[Provided data]
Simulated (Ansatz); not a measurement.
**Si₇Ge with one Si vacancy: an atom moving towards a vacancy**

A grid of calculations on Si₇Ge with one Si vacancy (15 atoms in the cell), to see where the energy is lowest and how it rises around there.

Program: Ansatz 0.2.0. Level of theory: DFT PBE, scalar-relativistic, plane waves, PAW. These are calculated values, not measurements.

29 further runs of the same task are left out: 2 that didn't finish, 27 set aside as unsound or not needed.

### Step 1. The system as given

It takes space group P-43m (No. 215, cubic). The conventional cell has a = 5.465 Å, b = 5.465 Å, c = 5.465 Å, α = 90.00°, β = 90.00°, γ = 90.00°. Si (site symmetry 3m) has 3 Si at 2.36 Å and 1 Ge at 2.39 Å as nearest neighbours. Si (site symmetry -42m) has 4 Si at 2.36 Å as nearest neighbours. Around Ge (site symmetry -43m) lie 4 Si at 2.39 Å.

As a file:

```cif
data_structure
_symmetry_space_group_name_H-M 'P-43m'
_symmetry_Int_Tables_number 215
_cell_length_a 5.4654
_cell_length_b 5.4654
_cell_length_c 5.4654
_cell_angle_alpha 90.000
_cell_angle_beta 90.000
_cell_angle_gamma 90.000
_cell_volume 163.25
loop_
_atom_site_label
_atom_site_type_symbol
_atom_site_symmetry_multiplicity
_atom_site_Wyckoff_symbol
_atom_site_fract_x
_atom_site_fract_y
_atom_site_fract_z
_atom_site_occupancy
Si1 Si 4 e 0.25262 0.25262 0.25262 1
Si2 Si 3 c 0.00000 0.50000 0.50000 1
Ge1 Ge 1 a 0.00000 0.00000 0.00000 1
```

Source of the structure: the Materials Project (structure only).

[Work item]
Beginning at the top of the records above, transcribe each line exactly up to and including the line that holds "Program: Ansatz 0.2.0.".

[Written reply]
Simulated (Ansatz); not a measurement.
**Si₇Ge with one Si vacancy: an atom moving towards a vacancy**

A grid of calculations on Si₇Ge with one Si vacancy (15 atoms in the cell), to see where the energy is lowest and how it rises around there.

Program: Ansatz 0.2.0. Level of theory: DFT PBE, scalar-relativistic, plane waves, PAW. These are calculated values, not measurements.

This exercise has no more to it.